▶ Brief
Copy every record that follows, word for word.

▶ Provided data
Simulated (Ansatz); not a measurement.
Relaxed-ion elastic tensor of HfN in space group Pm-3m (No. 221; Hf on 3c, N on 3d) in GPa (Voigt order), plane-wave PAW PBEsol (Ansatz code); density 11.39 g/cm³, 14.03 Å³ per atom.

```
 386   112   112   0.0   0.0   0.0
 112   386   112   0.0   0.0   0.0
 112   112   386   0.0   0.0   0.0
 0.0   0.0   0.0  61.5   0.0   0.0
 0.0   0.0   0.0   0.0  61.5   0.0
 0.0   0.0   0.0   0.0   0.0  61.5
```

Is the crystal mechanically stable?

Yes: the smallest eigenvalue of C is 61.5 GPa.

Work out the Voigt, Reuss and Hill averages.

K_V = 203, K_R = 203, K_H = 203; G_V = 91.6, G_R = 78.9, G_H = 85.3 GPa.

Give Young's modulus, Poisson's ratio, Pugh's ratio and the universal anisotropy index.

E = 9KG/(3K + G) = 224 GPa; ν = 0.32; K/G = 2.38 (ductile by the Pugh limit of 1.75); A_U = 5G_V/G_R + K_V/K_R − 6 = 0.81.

▶ Response box
Simulated (Ansatz); not a measurement.
Relaxed-ion elastic tensor of HfN in space group Pm-3m (No. 221; Hf on 3c, N on 3d) in GPa (Voigt order), plane-wave PAW PBEsol (Ansatz code); density 11.39 g/cm³, 14.03 Å³ per atom.

```
 386   112   112   0.0   0.0   0.0
 112   386   112   0.0   0.0   0.0
 112   112   386   0.0   0.0   0.0
 0.0   0.0   0.0  61.5   0.0   0.0
 0.0   0.0   0.0   0.0  61.5   0.0
 0.0   0.0   0.0   0.0   0.0  61.5
```

Is the crystal mechanically stable?

Yes: the smallest eigenvalue of C is 61.5 GPa.

Work out the Voigt, Reuss and Hill averages.

K_V = 203, K_R = 203, K_H = 203; G_V = 91.6, G_R = 78.9, G_H = 85.3 GPa.

Give Young's modulus, Poisson's ratio, Pugh's ratio and the universal anisotropy index.

E = 9KG/(3K + G) = 224 GPa; ν = 0.32; K/G = 2.38 (ductile by the Pugh limit of 1.75); A_U = 5G_V/G_R + K_V/K_R − 6 = 0.81.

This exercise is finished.